- **WORK INSTRUCTION**
Output each entry in full so that the result matches the data exactly.

- **SOURCE INFORMATION**
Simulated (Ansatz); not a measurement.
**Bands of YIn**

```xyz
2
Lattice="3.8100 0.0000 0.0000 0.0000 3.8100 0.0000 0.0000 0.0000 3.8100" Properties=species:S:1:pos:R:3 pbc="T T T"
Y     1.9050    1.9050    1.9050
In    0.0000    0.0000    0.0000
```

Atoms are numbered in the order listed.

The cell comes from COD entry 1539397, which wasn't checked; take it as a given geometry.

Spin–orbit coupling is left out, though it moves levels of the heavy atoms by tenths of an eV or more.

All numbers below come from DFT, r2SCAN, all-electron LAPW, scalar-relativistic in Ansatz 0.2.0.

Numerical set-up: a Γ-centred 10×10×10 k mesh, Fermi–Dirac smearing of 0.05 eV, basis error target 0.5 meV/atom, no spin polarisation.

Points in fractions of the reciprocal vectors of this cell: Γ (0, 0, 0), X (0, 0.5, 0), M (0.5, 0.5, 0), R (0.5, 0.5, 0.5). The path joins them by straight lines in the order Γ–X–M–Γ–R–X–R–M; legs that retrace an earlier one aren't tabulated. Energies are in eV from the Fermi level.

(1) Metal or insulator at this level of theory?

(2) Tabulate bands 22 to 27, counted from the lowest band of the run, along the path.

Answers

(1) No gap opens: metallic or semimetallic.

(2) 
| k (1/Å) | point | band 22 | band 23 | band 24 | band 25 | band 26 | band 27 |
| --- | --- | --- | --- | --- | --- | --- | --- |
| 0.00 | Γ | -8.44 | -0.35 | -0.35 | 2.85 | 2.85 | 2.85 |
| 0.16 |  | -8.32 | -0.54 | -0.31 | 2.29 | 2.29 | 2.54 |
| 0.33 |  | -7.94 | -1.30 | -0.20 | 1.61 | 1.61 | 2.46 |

- **ANSWER AREA**
Simulated (Ansatz); not a measurement.
**Bands of YIn**

```xyz
2
Lattice="3.8100 0.0000 0.0000 0.0000 3.8100 0.0000 0.0000 0.0000 3.8100" Properties=species:S:1:pos:R:3 pbc="T T T"
Y     1.9050    1.9050    1.9050
In    0.0000    0.0000    0.0000
```

Atoms are numbered in the order listed.

The cell comes from COD entry 1539397, which wasn't checked; take it as a given geometry.

Spin–orbit coupling is left out, though it moves levels of the heavy atoms by tenths of an eV or more.

All numbers below come from DFT, r2SCAN, all-electron LAPW, scalar-relativistic in Ansatz 0.2.0.

Numerical set-up: a Γ-centred 10×10×10 k mesh, Fermi–Dirac smearing of 0.05 eV, basis error target 0.5 meV/atom, no spin polarisation.

Points in fractions of the reciprocal vectors of this cell: Γ (0, 0, 0), X (0, 0.5, 0), M (0.5, 0.5, 0), R (0.5, 0.5, 0.5). The path joins them by straight lines in the order Γ–X–M–Γ–R–X–R–M; legs that retrace an earlier one aren't tabulated. Energies are in eV from the Fermi level.

(1) Metal or insulator at this level of theory?

(2) Tabulate bands 22 to 27, counted from the lowest band of the run, along the path.

Answers

(1) No gap opens: metallic or semimetallic.

(2) 
| k (1/Å) | point | band 22 | band 23 | band 24 | band 25 | band 26 | band 27 |
| --- | --- | --- | --- | --- | --- | --- | --- |
| 0.00 | Γ | -8.44 | -0.35 | -0.35 | 2.85 | 2.85 | 2.85 |
| 0.16 |  | -8.32 | -0.54 | -0.31 | 2.29 | 2.29 | 2.54 |
| 0.33 |  | -7.94 | -1.30 | -0.20 | 1.61 | 1.61 | 2.46 |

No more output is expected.